──────────

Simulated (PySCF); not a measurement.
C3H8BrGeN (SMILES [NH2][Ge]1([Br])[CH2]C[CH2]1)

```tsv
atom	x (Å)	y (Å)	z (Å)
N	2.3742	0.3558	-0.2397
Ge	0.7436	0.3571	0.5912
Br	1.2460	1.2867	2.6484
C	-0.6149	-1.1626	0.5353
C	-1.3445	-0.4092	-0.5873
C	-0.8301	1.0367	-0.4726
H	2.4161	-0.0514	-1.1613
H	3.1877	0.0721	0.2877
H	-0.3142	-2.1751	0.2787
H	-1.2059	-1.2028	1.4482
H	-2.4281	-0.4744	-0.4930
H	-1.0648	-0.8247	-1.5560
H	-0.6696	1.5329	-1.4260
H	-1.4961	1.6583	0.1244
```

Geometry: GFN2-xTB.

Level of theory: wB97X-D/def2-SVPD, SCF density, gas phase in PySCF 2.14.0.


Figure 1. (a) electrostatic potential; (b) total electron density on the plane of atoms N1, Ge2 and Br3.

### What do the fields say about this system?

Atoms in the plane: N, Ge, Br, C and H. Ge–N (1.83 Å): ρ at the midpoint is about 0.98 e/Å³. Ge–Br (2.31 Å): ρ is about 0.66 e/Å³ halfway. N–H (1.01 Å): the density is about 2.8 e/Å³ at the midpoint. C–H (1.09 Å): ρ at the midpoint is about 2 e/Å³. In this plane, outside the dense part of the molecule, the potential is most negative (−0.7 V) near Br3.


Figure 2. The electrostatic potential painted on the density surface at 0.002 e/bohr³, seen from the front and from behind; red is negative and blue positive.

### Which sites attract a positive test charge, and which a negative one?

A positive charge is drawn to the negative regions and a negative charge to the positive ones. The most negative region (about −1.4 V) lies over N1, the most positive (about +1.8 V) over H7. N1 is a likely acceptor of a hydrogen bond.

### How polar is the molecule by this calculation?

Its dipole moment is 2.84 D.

──────────

Assignment: From the records above, copy only the lines starting with the line that holds "Figure 1. (a)" and going on through the line that holds "### What do the fields say about this system?", exactly as written.

Written answer:
Figure 1. (a) electrostatic potential; (b) total electron density on the plane of atoms N1, Ge2 and Br3.

### What do the fields say about this system?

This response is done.